##### Recorded data #####

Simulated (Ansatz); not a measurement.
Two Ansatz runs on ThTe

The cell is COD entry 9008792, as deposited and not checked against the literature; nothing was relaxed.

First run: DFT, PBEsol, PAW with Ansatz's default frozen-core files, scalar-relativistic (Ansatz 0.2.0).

#####

-- Exercise --
Each line above must be reproduced exactly as it stands.

-- Answer section --
Simulated (Ansatz); not a measurement.
Two Ansatz runs on ThTe

The cell is COD entry 9008792, as deposited and not checked against the literature; nothing was relaxed.

First run: DFT, PBEsol, PAW with Ansatz's default frozen-core files, scalar-relativistic (Ansatz 0.2.0).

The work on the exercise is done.